**ACTION ITEM**
Below are entries. Reproduce exactly the lines between the line holding "The linear term" and the line holding "the printed values.", inclusive, and only those.

**EXTRACTED INFORMATION**
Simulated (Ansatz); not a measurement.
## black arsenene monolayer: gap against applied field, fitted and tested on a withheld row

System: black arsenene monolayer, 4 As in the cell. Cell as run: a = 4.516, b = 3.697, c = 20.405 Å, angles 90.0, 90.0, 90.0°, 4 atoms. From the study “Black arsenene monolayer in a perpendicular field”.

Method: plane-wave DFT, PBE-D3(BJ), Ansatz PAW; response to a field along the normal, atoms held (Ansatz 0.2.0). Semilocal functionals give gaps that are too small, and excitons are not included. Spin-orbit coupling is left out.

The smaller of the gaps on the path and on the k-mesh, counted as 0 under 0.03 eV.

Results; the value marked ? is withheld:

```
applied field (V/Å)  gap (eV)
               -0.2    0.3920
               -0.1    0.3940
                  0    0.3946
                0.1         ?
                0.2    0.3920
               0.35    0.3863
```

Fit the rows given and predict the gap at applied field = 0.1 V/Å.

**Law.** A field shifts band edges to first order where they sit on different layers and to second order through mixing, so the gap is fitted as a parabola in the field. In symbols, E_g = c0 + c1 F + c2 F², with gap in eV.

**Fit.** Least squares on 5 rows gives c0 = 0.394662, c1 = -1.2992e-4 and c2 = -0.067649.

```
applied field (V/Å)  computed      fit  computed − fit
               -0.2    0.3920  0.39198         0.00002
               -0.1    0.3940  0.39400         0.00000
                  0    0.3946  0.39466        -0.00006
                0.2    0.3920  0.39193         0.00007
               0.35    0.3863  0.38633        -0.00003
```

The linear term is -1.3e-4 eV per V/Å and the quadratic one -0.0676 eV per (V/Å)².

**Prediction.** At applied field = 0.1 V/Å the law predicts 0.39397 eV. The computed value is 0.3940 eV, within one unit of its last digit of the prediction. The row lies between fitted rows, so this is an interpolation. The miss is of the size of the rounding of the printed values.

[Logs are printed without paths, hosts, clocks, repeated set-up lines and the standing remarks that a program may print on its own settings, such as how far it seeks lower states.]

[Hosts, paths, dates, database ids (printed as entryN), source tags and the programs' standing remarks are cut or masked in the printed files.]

**TASK OUTPUT**
The linear term is -1.3e-4 eV per V/Å and the quadratic one -0.0676 eV per (V/Å)².

**Prediction.** At applied field = 0.1 V/Å the law predicts 0.39397 eV. The computed value is 0.3940 eV, within one unit of its last digit of the prediction. The row lies between fitted rows, so this is an interpolation. The miss is of the size of the rounding of the printed values.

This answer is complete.